── DATA SUPPLIED ──
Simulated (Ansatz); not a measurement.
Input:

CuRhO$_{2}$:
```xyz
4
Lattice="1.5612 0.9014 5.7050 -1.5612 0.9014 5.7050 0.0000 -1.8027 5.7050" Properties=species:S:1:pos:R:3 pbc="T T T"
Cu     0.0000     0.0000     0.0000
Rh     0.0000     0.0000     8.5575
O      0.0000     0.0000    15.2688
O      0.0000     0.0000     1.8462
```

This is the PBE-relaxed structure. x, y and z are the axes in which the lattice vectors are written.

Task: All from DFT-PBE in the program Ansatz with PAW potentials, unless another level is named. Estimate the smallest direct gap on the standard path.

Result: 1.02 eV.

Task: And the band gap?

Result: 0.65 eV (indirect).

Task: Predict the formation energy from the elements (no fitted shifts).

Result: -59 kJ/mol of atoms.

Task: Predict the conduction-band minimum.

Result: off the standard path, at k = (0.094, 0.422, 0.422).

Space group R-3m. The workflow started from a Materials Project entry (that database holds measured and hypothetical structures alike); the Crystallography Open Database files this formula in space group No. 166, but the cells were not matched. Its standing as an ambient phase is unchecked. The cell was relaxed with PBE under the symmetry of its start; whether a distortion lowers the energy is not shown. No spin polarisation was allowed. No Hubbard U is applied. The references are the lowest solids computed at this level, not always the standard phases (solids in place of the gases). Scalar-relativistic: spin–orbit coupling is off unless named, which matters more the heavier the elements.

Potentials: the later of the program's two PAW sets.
───

* _ASSIGNED TASK_:
Your task is to retype the entries verbatim, starting with the line that holds "Result: 1.02 eV." and stopping after the line that holds "Result: off the".

* _WRITTEN REPLY_:
Result: 1.02 eV.

Task: And the band gap?

Result: 0.65 eV (indirect).

Task: Predict the formation energy from the elements (no fitted shifts).

Result: -59 kJ/mol of atoms.

Task: Predict the conduction-band minimum.

Result: off the standard path, at k = (0.094, 0.422, 0.422).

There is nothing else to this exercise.